Data shown: Begin

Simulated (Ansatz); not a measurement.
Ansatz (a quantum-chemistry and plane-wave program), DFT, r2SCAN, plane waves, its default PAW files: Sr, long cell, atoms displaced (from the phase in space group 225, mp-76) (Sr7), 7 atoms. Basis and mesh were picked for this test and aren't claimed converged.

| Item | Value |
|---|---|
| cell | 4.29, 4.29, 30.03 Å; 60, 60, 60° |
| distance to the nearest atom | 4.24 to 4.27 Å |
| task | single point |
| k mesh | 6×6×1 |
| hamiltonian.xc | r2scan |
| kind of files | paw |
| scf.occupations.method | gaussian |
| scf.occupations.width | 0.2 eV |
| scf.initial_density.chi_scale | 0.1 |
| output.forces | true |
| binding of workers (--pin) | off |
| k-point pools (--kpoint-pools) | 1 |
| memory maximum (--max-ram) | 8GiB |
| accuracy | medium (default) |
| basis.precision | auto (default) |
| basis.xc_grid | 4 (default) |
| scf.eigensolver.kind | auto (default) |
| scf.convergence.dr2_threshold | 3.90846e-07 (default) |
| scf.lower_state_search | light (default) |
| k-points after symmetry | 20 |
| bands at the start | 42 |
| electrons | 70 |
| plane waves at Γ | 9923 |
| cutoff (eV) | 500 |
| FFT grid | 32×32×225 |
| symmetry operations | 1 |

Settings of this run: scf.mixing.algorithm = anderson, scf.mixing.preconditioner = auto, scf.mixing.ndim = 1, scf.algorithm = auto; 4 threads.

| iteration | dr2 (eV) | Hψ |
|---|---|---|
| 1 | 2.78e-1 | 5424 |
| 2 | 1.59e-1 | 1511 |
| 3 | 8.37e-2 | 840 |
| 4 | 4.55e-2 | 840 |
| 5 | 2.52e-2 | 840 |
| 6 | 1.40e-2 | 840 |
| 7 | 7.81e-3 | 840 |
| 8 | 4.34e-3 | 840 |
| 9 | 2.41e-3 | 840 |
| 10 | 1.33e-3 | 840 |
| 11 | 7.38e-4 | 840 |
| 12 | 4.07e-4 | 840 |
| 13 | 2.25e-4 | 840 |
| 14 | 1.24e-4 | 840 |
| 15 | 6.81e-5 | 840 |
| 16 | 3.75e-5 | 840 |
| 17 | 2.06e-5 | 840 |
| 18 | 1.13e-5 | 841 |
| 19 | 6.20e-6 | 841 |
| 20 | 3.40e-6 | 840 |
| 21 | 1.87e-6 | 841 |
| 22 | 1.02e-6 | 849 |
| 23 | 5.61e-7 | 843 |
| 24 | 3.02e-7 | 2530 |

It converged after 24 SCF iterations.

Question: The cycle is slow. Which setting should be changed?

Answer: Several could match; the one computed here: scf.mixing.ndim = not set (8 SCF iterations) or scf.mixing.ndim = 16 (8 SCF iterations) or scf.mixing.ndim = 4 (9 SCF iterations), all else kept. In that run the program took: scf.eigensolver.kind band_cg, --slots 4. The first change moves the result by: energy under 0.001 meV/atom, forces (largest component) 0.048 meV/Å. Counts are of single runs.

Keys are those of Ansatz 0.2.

Data shown: End

* [Requirement]:
Copy the lines above exactly, beginning at the line that has "4.34e-3 | 840 |" and stopping after the line that has "1.87e-6 | 841 |", and omit the rest.

* [Exercise response]:
| 8 | 4.34e-3 | 840 |
| 9 | 2.41e-3 | 840 |
| 10 | 1.33e-3 | 840 |
| 11 | 7.38e-4 | 840 |
| 12 | 4.07e-4 | 840 |
| 13 | 2.25e-4 | 840 |
| 14 | 1.24e-4 | 840 |
| 15 | 6.81e-5 | 840 |
| 16 | 3.75e-5 | 840 |
| 17 | 2.06e-5 | 840 |
| 18 | 1.13e-5 | 841 |
| 19 | 6.20e-6 | 841 |
| 20 | 3.40e-6 | 840 |
| 21 | 1.87e-6 | 841 |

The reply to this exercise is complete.